=== Section Start ===

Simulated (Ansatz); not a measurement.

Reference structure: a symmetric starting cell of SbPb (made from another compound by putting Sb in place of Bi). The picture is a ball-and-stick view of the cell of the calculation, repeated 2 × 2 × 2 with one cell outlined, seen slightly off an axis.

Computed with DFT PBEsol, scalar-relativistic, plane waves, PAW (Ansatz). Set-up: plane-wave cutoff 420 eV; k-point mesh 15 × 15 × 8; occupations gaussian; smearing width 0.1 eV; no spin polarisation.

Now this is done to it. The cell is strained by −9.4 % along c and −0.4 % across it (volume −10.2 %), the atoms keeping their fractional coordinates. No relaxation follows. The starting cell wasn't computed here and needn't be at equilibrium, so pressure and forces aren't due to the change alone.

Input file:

=== Section End ===

Return the material in full, exactly as shown.

Simulated (Ansatz); not a measurement.

Reference structure: a symmetric starting cell of SbPb (made from another compound by putting Sb in place of Bi). The picture is a ball-and-stick view of the cell of the calculation, repeated 2 × 2 × 2 with one cell outlined, seen slightly off an axis.

Computed with DFT PBEsol, scalar-relativistic, plane waves, PAW (Ansatz). Set-up: plane-wave cutoff 420 eV; k-point mesh 15 × 15 × 8; occupations gaussian; smearing width 0.1 eV; no spin polarisation.

Now this is done to it. The cell is strained by −9.4 % along c and −0.4 % across it (volume −10.2 %), the atoms keeping their fractional coordinates. No relaxation follows. The starting cell wasn't computed here and needn't be at equilibrium, so pressure and forces aren't due to the change alone.

Input file:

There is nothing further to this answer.